Provided data:
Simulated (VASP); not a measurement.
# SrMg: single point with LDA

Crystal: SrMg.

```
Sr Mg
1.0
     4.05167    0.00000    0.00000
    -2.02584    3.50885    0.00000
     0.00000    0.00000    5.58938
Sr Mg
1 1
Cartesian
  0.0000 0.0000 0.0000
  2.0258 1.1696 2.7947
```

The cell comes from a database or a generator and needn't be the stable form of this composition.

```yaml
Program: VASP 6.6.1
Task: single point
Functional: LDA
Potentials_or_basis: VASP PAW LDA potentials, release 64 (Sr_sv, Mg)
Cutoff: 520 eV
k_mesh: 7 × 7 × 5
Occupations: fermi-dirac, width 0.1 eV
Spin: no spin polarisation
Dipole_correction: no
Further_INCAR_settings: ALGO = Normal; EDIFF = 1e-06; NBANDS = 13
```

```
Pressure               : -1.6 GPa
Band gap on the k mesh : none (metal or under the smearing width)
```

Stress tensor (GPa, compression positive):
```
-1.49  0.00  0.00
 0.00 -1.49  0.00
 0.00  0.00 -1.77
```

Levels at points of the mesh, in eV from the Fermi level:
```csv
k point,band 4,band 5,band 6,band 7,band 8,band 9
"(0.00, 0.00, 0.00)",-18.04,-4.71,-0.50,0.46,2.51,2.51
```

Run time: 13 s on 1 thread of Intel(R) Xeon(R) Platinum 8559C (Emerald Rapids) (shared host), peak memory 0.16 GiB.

Work instruction: Please copy only these lines, exactly: the first line of the records through the line containing "The cell comes", ends included.

Expected answer:
Simulated (VASP); not a measurement.
# SrMg: single point with LDA

Crystal: SrMg.

```
Sr Mg
1.0
     4.05167    0.00000    0.00000
    -2.02584    3.50885    0.00000
     0.00000    0.00000    5.58938
Sr Mg
1 1
Cartesian
  0.0000 0.0000 0.0000
  2.0258 1.1696 2.7947
```

The cell comes from a database or a generator and needn't be the stable form of this composition.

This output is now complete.